━━━━
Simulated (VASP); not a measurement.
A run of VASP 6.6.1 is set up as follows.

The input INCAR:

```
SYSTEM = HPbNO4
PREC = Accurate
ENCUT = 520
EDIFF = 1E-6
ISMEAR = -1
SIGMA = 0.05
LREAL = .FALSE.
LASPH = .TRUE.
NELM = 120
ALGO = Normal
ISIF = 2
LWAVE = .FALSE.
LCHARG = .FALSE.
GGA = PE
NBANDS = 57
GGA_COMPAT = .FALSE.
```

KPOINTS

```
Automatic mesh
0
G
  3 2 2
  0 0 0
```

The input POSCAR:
━━━━

#### Exercise:
Each record above is to be written out again, without any change.

#### Worked solution:
Simulated (VASP); not a measurement.
A run of VASP 6.6.1 is set up as follows.

The input INCAR:

```
SYSTEM = HPbNO4
PREC = Accurate
ENCUT = 520
EDIFF = 1E-6
ISMEAR = -1
SIGMA = 0.05
LREAL = .FALSE.
LASPH = .TRUE.
NELM = 120
ALGO = Normal
ISIF = 2
LWAVE = .FALSE.
LCHARG = .FALSE.
GGA = PE
NBANDS = 57
GGA_COMPAT = .FALSE.
```

KPOINTS

```
Automatic mesh
0
G
  3 2 2
  0 0 0
```

The input POSCAR:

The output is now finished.